— ACTION ITEM —
Once the line containing "What does this change do: O2" is found in the entries below, restate it and each following line word for word, stopping after the line containing "0.00452 | 0.00735 |".

— DATASET EXCERPTS —
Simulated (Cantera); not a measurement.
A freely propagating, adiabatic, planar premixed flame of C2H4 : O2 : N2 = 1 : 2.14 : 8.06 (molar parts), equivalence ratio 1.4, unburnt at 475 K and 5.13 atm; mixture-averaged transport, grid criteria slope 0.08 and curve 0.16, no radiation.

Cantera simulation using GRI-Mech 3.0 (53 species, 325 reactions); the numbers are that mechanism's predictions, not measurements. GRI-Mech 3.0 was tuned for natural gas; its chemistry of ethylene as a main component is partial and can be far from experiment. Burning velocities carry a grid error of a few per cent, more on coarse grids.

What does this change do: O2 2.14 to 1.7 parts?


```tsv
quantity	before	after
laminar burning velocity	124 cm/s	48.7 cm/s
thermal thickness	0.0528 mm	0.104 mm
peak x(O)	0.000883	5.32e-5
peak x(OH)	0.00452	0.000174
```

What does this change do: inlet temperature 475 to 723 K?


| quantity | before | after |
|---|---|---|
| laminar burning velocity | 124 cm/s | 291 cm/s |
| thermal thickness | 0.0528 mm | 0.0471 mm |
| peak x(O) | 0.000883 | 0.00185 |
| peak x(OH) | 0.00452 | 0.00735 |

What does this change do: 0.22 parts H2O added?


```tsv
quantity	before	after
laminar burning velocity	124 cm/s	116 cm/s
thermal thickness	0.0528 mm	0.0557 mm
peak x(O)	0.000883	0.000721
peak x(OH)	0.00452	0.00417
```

— TASK RESULT —
What does this change do: O2 2.14 to 1.7 parts?


```tsv
quantity	before	after
laminar burning velocity	124 cm/s	48.7 cm/s
thermal thickness	0.0528 mm	0.104 mm
peak x(O)	0.000883	5.32e-5
peak x(OH)	0.00452	0.000174
```

What does this change do: inlet temperature 475 to 723 K?


| quantity | before | after |
|---|---|---|
| laminar burning velocity | 124 cm/s | 291 cm/s |
| thermal thickness | 0.0528 mm | 0.0471 mm |
| peak x(O) | 0.000883 | 0.00185 |
| peak x(OH) | 0.00452 | 0.00735 |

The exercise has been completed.